# Work task:
Whatever the records say, repeat them exactly as given.

****
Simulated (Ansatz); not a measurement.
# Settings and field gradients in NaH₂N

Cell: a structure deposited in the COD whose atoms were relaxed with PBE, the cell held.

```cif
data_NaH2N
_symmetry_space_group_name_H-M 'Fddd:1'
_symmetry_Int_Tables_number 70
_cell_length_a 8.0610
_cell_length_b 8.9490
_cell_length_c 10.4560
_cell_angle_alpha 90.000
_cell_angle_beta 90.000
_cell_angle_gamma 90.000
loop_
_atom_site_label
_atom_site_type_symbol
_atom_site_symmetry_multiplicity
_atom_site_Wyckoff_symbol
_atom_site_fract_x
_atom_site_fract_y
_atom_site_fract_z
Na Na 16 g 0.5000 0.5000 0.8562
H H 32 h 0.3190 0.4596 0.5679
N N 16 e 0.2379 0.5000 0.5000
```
****

# Expected answer:
Simulated (Ansatz); not a measurement.
# Settings and field gradients in NaH₂N

Cell: a structure deposited in the COD whose atoms were relaxed with PBE, the cell held.

```cif
data_NaH2N
_symmetry_space_group_name_H-M 'Fddd:1'
_symmetry_Int_Tables_number 70
_cell_length_a 8.0610
_cell_length_b 8.9490
_cell_length_c 10.4560
_cell_angle_alpha 90.000
_cell_angle_beta 90.000
_cell_angle_gamma 90.000
loop_
_atom_site_label
_atom_site_type_symbol
_atom_site_symmetry_multiplicity
_atom_site_Wyckoff_symbol
_atom_site_fract_x
_atom_site_fract_y
_atom_site_fract_z
Na Na 16 g 0.5000 0.5000 0.8562
H H 32 h 0.3190 0.4596 0.5679
N N 16 e 0.2379 0.5000 0.5000
```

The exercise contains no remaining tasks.